_INPUT DATA_
▽

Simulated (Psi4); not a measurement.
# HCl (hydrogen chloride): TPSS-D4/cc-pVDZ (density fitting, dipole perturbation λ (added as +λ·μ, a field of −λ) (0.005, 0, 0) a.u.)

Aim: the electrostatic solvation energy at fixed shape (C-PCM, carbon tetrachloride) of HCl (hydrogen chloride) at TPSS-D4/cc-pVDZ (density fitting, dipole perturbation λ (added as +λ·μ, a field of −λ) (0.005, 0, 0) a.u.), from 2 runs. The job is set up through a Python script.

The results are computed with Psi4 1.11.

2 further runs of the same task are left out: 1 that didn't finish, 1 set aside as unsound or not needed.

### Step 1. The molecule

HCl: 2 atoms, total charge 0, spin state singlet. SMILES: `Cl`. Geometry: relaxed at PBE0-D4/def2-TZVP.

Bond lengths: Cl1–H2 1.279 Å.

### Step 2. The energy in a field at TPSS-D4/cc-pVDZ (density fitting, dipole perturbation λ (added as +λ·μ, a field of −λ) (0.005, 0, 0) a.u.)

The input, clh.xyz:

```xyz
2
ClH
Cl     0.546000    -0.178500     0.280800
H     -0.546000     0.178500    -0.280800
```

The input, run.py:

△

_WORK ORDER_
Extract the complete set of records unchanged.

_RESULT_
Simulated (Psi4); not a measurement.
# HCl (hydrogen chloride): TPSS-D4/cc-pVDZ (density fitting, dipole perturbation λ (added as +λ·μ, a field of −λ) (0.005, 0, 0) a.u.)

Aim: the electrostatic solvation energy at fixed shape (C-PCM, carbon tetrachloride) of HCl (hydrogen chloride) at TPSS-D4/cc-pVDZ (density fitting, dipole perturbation λ (added as +λ·μ, a field of −λ) (0.005, 0, 0) a.u.), from 2 runs. The job is set up through a Python script.

The results are computed with Psi4 1.11.

2 further runs of the same task are left out: 1 that didn't finish, 1 set aside as unsound or not needed.

### Step 1. The molecule

HCl: 2 atoms, total charge 0, spin state singlet. SMILES: `Cl`. Geometry: relaxed at PBE0-D4/def2-TZVP.

Bond lengths: Cl1–H2 1.279 Å.

### Step 2. The energy in a field at TPSS-D4/cc-pVDZ (density fitting, dipole perturbation λ (added as +λ·μ, a field of −λ) (0.005, 0, 0) a.u.)

The input, clh.xyz:

```xyz
2
ClH
Cl     0.546000    -0.178500     0.280800
H     -0.546000     0.178500    -0.280800
```

The input, run.py:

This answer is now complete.